Assigned task:
Write the data out again exactly and in full.

═════ Material shown

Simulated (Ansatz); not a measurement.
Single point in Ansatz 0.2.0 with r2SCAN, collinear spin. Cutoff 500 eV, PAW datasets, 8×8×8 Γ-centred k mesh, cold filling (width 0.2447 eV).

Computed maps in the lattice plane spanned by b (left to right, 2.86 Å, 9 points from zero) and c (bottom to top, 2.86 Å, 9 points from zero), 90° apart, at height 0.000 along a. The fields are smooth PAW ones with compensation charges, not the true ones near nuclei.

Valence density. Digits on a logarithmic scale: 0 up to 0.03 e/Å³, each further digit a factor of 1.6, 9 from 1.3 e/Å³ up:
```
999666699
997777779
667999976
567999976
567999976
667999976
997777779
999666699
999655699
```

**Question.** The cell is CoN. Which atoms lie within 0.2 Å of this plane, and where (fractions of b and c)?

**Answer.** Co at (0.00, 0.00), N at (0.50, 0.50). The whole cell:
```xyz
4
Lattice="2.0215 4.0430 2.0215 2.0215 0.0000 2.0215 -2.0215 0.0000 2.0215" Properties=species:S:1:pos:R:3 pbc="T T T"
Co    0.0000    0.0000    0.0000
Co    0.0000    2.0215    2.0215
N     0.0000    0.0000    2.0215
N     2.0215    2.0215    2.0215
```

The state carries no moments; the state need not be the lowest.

══════════

Answer space:
Simulated (Ansatz); not a measurement.
Single point in Ansatz 0.2.0 with r2SCAN, collinear spin. Cutoff 500 eV, PAW datasets, 8×8×8 Γ-centred k mesh, cold filling (width 0.2447 eV).

Computed maps in the lattice plane spanned by b (left to right, 2.86 Å, 9 points from zero) and c (bottom to top, 2.86 Å, 9 points from zero), 90° apart, at height 0.000 along a. The fields are smooth PAW ones with compensation charges, not the true ones near nuclei.

Valence density. Digits on a logarithmic scale: 0 up to 0.03 e/Å³, each further digit a factor of 1.6, 9 from 1.3 e/Å³ up:
```
999666699
997777779
667999976
567999976
567999976
667999976
997777779
999666699
999655699
```

**Question.** The cell is CoN. Which atoms lie within 0.2 Å of this plane, and where (fractions of b and c)?

**Answer.** Co at (0.00, 0.00), N at (0.50, 0.50). The whole cell:
```xyz
4
Lattice="2.0215 4.0430 2.0215 2.0215 0.0000 2.0215 -2.0215 0.0000 2.0215" Properties=species:S:1:pos:R:3 pbc="T T T"
Co    0.0000    0.0000    0.0000
Co    0.0000    2.0215    2.0215
N     0.0000    0.0000    2.0215
N     2.0215    2.0215    2.0215
```

The state carries no moments; the state need not be the lowest.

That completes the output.